### Work order:
Restate all entries exactly.

= = = =

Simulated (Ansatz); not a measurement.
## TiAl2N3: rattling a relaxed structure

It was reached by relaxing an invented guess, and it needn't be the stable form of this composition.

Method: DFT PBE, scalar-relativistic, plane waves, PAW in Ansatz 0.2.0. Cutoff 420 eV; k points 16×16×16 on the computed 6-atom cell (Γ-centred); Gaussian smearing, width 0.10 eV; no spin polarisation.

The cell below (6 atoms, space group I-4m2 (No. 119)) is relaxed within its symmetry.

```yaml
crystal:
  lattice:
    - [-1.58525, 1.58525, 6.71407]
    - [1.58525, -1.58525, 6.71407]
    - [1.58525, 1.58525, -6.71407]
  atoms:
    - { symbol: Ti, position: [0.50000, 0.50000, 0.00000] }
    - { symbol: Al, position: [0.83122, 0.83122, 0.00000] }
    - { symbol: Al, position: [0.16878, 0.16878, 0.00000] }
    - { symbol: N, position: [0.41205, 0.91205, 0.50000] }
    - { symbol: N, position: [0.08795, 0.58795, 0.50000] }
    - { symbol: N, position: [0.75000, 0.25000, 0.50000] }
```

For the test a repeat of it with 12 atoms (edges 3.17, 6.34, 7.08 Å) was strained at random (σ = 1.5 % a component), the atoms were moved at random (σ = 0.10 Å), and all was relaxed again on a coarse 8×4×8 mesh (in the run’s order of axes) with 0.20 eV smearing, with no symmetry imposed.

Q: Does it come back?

= = = =

### Exercise solution:
Simulated (Ansatz); not a measurement.
## TiAl2N3: rattling a relaxed structure

It was reached by relaxing an invented guess, and it needn't be the stable form of this composition.

Method: DFT PBE, scalar-relativistic, plane waves, PAW in Ansatz 0.2.0. Cutoff 420 eV; k points 16×16×16 on the computed 6-atom cell (Γ-centred); Gaussian smearing, width 0.10 eV; no spin polarisation.

The cell below (6 atoms, space group I-4m2 (No. 119)) is relaxed within its symmetry.

```yaml
crystal:
  lattice:
    - [-1.58525, 1.58525, 6.71407]
    - [1.58525, -1.58525, 6.71407]
    - [1.58525, 1.58525, -6.71407]
  atoms:
    - { symbol: Ti, position: [0.50000, 0.50000, 0.00000] }
    - { symbol: Al, position: [0.83122, 0.83122, 0.00000] }
    - { symbol: Al, position: [0.16878, 0.16878, 0.00000] }
    - { symbol: N, position: [0.41205, 0.91205, 0.50000] }
    - { symbol: N, position: [0.08795, 0.58795, 0.50000] }
    - { symbol: N, position: [0.75000, 0.25000, 0.50000] }
```

For the test a repeat of it with 12 atoms (edges 3.17, 6.34, 7.08 Å) was strained at random (σ = 1.5 % a component), the atoms were moved at random (σ = 0.10 Å), and all was relaxed again on a coarse 8×4×8 mesh (in the run’s order of axes) with 0.20 eV smearing, with no symmetry imposed.

Q: Does it come back?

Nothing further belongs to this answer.